__Extracted material__
- Opening Delimiter -
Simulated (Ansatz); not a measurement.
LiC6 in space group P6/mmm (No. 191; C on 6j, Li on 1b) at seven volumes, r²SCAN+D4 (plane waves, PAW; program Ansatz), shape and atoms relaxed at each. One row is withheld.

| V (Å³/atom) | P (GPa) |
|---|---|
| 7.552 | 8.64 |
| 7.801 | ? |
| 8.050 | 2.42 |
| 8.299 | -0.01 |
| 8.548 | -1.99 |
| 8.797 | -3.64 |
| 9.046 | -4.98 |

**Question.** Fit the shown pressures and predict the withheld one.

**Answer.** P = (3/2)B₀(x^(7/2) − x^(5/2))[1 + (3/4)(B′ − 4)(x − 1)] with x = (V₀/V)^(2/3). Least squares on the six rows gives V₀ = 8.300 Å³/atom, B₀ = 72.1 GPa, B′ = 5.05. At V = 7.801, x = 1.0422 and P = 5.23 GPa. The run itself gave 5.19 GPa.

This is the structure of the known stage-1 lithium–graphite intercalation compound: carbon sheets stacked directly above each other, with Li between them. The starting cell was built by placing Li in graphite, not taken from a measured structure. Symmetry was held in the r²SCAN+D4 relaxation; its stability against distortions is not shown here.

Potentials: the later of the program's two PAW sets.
- Closing Delimiter -

__Action item__
From the very first line of the data through the line with "This is the" in it, please reproduce each line exactly and output nothing more.

__Exercise response__
Simulated (Ansatz); not a measurement.
LiC6 in space group P6/mmm (No. 191; C on 6j, Li on 1b) at seven volumes, r²SCAN+D4 (plane waves, PAW; program Ansatz), shape and atoms relaxed at each. One row is withheld.

| V (Å³/atom) | P (GPa) |
|---|---|
| 7.552 | 8.64 |
| 7.801 | ? |
| 8.050 | 2.42 |
| 8.299 | -0.01 |
| 8.548 | -1.99 |
| 8.797 | -3.64 |
| 9.046 | -4.98 |

**Question.** Fit the shown pressures and predict the withheld one.

**Answer.** P = (3/2)B₀(x^(7/2) − x^(5/2))[1 + (3/4)(B′ − 4)(x − 1)] with x = (V₀/V)^(2/3). Least squares on the six rows gives V₀ = 8.300 Å³/atom, B₀ = 72.1 GPa, B′ = 5.05. At V = 7.801, x = 1.0422 and P = 5.23 GPa. The run itself gave 5.19 GPa.

This is the structure of the known stage-1 lithium–graphite intercalation compound: carbon sheets stacked directly above each other, with Li between them. The starting cell was built by placing Li in graphite, not taken from a measured structure. Symmetry was held in the r²SCAN+D4 relaxation; its stability against distortions is not shown here.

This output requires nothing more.